▶ Work instruction:
Begin with the first line of the listing and quote every line through the one containing "Question: Which arrow"; give only those lines.

───── Information given ─────

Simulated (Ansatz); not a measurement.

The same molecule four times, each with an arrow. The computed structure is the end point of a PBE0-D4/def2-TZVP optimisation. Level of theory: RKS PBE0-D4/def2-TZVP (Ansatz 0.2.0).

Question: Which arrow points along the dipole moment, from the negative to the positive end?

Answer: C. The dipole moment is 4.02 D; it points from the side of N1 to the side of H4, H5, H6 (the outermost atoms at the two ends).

─────

▶ Answer area:
Simulated (Ansatz); not a measurement.

The same molecule four times, each with an arrow. The computed structure is the end point of a PBE0-D4/def2-TZVP optimisation. Level of theory: RKS PBE0-D4/def2-TZVP (Ansatz 0.2.0).

Question: Which arrow points along the dipole moment, from the negative to the positive end?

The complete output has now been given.